*ASSIGNMENT*. The data below holds the lines to copy: everything from the line containing "Electronic reaction energy" to the line containing "Question: What do", both ends included, set down exactly.

--- --- ---
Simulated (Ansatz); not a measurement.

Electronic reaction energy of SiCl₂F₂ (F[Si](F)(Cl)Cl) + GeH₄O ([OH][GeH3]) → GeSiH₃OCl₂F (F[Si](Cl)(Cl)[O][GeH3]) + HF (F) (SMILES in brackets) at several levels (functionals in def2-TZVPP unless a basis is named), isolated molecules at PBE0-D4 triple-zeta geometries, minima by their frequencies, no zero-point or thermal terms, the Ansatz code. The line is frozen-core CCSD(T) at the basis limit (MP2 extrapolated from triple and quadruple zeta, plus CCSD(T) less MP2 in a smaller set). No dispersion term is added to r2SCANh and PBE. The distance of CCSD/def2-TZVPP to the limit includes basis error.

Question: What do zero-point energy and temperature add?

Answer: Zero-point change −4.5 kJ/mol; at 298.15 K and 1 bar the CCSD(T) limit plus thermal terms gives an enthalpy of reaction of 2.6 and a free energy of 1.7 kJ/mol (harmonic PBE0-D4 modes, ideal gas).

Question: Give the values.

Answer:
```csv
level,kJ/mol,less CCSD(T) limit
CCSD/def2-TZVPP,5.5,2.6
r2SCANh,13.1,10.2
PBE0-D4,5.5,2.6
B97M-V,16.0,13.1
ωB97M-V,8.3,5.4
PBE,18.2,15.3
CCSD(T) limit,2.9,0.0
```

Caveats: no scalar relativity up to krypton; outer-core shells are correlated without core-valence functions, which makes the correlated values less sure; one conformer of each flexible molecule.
--- --- ---

*REPLY*.
Electronic reaction energy of SiCl₂F₂ (F[Si](F)(Cl)Cl) + GeH₄O ([OH][GeH3]) → GeSiH₃OCl₂F (F[Si](Cl)(Cl)[O][GeH3]) + HF (F) (SMILES in brackets) at several levels (functionals in def2-TZVPP unless a basis is named), isolated molecules at PBE0-D4 triple-zeta geometries, minima by their frequencies, no zero-point or thermal terms, the Ansatz code. The line is frozen-core CCSD(T) at the basis limit (MP2 extrapolated from triple and quadruple zeta, plus CCSD(T) less MP2 in a smaller set). No dispersion term is added to r2SCANh and PBE. The distance of CCSD/def2-TZVPP to the limit includes basis error.

Question: What do zero-point energy and temperature add?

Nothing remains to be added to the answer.